→ **RECORD EXCERPTS**:
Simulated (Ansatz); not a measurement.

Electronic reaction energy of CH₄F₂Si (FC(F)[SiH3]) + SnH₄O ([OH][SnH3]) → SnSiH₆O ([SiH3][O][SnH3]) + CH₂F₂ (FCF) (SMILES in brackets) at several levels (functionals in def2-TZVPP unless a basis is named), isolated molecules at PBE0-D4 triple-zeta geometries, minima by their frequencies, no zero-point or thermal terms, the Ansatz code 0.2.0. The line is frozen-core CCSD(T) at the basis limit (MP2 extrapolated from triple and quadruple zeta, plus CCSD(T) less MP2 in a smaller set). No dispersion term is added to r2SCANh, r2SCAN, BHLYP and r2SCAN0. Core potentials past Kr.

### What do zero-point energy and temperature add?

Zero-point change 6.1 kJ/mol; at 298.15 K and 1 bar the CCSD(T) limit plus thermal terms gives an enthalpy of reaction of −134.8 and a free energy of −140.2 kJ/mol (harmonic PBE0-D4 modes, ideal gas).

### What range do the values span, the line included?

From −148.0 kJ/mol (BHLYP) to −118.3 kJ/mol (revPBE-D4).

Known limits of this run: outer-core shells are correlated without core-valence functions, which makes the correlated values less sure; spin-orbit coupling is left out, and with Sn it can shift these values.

→ **WORK REQUEST**:
The answer should be the first line of the material and every line after it through the line containing "### What range", exactly as written, and nothing else.

→ **REPLY**:
Simulated (Ansatz); not a measurement.

Electronic reaction energy of CH₄F₂Si (FC(F)[SiH3]) + SnH₄O ([OH][SnH3]) → SnSiH₆O ([SiH3][O][SnH3]) + CH₂F₂ (FCF) (SMILES in brackets) at several levels (functionals in def2-TZVPP unless a basis is named), isolated molecules at PBE0-D4 triple-zeta geometries, minima by their frequencies, no zero-point or thermal terms, the Ansatz code 0.2.0. The line is frozen-core CCSD(T) at the basis limit (MP2 extrapolated from triple and quadruple zeta, plus CCSD(T) less MP2 in a smaller set). No dispersion term is added to r2SCANh, r2SCAN, BHLYP and r2SCAN0. Core potentials past Kr.

### What do zero-point energy and temperature add?

Zero-point change 6.1 kJ/mol; at 298.15 K and 1 bar the CCSD(T) limit plus thermal terms gives an enthalpy of reaction of −134.8 and a free energy of −140.2 kJ/mol (harmonic PBE0-D4 modes, ideal gas).

### What range do the values span, the line included?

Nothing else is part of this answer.